## GIVEN DATA
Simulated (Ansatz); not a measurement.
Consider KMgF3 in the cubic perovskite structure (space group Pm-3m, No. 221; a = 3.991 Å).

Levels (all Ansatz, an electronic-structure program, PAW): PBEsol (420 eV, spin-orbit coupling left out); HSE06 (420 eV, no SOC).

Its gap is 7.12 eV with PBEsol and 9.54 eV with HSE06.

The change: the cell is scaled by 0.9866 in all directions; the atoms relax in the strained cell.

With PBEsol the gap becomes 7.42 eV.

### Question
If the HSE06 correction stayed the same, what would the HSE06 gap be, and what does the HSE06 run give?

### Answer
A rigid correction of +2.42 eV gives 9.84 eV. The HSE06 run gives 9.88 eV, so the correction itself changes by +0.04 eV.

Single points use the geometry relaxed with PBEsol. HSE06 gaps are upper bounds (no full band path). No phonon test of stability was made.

## REQUIRED ACTION
Repeat the material word for word from its opening line up to and including the line containing "Levels (all Ansatz, an".

## ANSWER AREA
Simulated (Ansatz); not a measurement.
Consider KMgF3 in the cubic perovskite structure (space group Pm-3m, No. 221; a = 3.991 Å).

Levels (all Ansatz, an electronic-structure program, PAW): PBEsol (420 eV, spin-orbit coupling left out); HSE06 (420 eV, no SOC).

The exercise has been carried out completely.